^^^^^^^^^^^^^^^^

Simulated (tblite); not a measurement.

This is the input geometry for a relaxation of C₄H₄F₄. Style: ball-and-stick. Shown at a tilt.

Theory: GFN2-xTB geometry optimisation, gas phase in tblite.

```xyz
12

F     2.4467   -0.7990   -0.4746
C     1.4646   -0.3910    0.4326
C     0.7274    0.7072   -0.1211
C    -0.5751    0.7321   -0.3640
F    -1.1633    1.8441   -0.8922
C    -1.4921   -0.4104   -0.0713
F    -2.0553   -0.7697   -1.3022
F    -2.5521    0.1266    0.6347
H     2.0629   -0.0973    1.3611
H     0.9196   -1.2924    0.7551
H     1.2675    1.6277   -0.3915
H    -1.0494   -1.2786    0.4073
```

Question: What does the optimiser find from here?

^^^^^^^^^^^^^^^^

WORK ITEM:
Reproduce every line above, keeping each word exactly as it appears.

ANSWER BOX:
Simulated (tblite); not a measurement.

This is the input geometry for a relaxation of C₄H₄F₄. Style: ball-and-stick. Shown at a tilt.

Theory: GFN2-xTB geometry optimisation, gas phase in tblite.

```xyz
12

F     2.4467   -0.7990   -0.4746
C     1.4646   -0.3910    0.4326
C     0.7274    0.7072   -0.1211
C    -0.5751    0.7321   -0.3640
F    -1.1633    1.8441   -0.8922
C    -1.4921   -0.4104   -0.0713
F    -2.0553   -0.7697   -1.3022
F    -2.5521    0.1266    0.6347
H     2.0629   -0.0973    1.3611
H     0.9196   -1.2924    0.7551
H     1.2675    1.6277   -0.3915
H    -1.0494   -1.2786    0.4073
```

Question: What does the optimiser find from here?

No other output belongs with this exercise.